Assignment: From the opening line of the records through the line bearing "Kβ2 | 4.5 | 26 |", set down every line exactly.

══ Stored data ══
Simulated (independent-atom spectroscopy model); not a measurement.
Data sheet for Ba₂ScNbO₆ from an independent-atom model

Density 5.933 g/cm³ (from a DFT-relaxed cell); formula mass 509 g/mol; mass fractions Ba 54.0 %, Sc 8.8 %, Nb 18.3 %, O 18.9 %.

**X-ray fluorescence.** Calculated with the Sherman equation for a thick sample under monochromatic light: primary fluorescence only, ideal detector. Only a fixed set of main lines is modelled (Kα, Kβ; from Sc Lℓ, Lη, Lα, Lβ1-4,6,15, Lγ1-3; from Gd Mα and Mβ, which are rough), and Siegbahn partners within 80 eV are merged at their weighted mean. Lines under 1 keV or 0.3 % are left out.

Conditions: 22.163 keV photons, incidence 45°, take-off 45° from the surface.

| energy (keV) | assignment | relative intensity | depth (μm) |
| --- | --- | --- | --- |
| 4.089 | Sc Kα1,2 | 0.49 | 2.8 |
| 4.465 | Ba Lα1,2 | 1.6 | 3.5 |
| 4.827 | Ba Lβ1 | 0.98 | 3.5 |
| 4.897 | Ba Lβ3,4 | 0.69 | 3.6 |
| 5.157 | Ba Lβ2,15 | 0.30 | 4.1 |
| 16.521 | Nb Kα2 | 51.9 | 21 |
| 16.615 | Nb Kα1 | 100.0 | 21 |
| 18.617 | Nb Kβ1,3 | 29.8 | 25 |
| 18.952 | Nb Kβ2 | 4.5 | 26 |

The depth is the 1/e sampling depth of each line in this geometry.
═══

Exercise solution:
Simulated (independent-atom spectroscopy model); not a measurement.
Data sheet for Ba₂ScNbO₆ from an independent-atom model

Density 5.933 g/cm³ (from a DFT-relaxed cell); formula mass 509 g/mol; mass fractions Ba 54.0 %, Sc 8.8 %, Nb 18.3 %, O 18.9 %.

**X-ray fluorescence.** Calculated with the Sherman equation for a thick sample under monochromatic light: primary fluorescence only, ideal detector. Only a fixed set of main lines is modelled (Kα, Kβ; from Sc Lℓ, Lη, Lα, Lβ1-4,6,15, Lγ1-3; from Gd Mα and Mβ, which are rough), and Siegbahn partners within 80 eV are merged at their weighted mean. Lines under 1 keV or 0.3 % are left out.

Conditions: 22.163 keV photons, incidence 45°, take-off 45° from the surface.

| energy (keV) | assignment | relative intensity | depth (μm) |
| --- | --- | --- | --- |
| 4.089 | Sc Kα1,2 | 0.49 | 2.8 |
| 4.465 | Ba Lα1,2 | 1.6 | 3.5 |
| 4.827 | Ba Lβ1 | 0.98 | 3.5 |
| 4.897 | Ba Lβ3,4 | 0.69 | 3.6 |
| 5.157 | Ba Lβ2,15 | 0.30 | 4.1 |
| 16.521 | Nb Kα2 | 51.9 | 21 |
| 16.615 | Nb Kα1 | 100.0 | 21 |
| 18.617 | Nb Kβ1,3 | 29.8 | 25 |
| 18.952 | Nb Kβ2 | 4.5 | 26 |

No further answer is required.